■ Work request:
An exact copy of all the entries is what is needed here.

■ Extracted entries:
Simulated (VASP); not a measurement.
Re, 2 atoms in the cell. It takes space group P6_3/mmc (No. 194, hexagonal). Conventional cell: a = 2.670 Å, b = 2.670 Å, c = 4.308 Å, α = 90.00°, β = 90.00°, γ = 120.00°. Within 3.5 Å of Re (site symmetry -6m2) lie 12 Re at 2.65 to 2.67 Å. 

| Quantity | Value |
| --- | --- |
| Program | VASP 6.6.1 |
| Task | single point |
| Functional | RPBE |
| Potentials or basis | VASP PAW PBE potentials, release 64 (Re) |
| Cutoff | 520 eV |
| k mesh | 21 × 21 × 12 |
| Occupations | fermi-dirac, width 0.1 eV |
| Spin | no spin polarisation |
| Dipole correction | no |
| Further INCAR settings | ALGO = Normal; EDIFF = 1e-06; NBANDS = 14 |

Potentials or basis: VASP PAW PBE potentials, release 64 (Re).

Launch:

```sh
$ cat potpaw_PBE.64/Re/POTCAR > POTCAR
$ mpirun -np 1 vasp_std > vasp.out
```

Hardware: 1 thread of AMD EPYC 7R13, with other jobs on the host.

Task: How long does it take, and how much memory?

■ Worked solution:
Simulated (VASP); not a measurement.
Re, 2 atoms in the cell. It takes space group P6_3/mmc (No. 194, hexagonal). Conventional cell: a = 2.670 Å, b = 2.670 Å, c = 4.308 Å, α = 90.00°, β = 90.00°, γ = 120.00°. Within 3.5 Å of Re (site symmetry -6m2) lie 12 Re at 2.65 to 2.67 Å. 

| Quantity | Value |
| --- | --- |
| Program | VASP 6.6.1 |
| Task | single point |
| Functional | RPBE |
| Potentials or basis | VASP PAW PBE potentials, release 64 (Re) |
| Cutoff | 520 eV |
| k mesh | 21 × 21 × 12 |
| Occupations | fermi-dirac, width 0.1 eV |
| Spin | no spin polarisation |
| Dipole correction | no |
| Further INCAR settings | ALGO = Normal; EDIFF = 1e-06; NBANDS = 14 |

Potentials or basis: VASP PAW PBE potentials, release 64 (Re).

Launch:

```sh
$ cat potpaw_PBE.64/Re/POTCAR > POTCAR
$ mpirun -np 1 vasp_std > vasp.out
```

Hardware: 1 thread of AMD EPYC 7R13, with other jobs on the host.

Task: How long does it take, and how much memory?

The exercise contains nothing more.